◆ Provided records
····················
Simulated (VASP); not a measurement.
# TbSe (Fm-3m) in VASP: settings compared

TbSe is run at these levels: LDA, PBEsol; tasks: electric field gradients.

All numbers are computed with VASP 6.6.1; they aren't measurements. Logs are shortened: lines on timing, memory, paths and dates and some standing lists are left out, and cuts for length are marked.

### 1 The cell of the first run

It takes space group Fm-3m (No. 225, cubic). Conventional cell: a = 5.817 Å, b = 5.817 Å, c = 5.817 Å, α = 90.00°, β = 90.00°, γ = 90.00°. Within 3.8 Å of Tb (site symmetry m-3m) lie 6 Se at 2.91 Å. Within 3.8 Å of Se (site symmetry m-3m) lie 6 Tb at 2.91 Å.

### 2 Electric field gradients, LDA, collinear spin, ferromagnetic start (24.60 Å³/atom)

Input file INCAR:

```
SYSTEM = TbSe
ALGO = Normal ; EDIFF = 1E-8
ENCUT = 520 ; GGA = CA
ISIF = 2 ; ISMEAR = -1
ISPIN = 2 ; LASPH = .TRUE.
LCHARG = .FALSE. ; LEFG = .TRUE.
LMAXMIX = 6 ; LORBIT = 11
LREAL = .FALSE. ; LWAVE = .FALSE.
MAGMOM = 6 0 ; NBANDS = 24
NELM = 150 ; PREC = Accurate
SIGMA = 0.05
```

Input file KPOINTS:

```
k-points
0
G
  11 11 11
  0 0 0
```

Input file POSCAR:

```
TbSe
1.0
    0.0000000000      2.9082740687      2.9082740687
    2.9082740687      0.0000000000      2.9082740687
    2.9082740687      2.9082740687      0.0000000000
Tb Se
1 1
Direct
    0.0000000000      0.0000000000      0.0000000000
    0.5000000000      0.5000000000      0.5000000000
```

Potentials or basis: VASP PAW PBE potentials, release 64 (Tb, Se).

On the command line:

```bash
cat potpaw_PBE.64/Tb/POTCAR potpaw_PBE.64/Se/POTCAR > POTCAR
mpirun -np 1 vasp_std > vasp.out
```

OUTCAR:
····················

◆ Requirement
Within the material above, transcribe exactly the lines that run from the line holding "TbSe is run" through the line holding "### 1 The cell of the first run".

◆ Response box
TbSe is run at these levels: LDA, PBEsol; tasks: electric field gradients.

All numbers are computed with VASP 6.6.1; they aren't measurements. Logs are shortened: lines on timing, memory, paths and dates and some standing lists are left out, and cuts for length are marked.

### 1 The cell of the first run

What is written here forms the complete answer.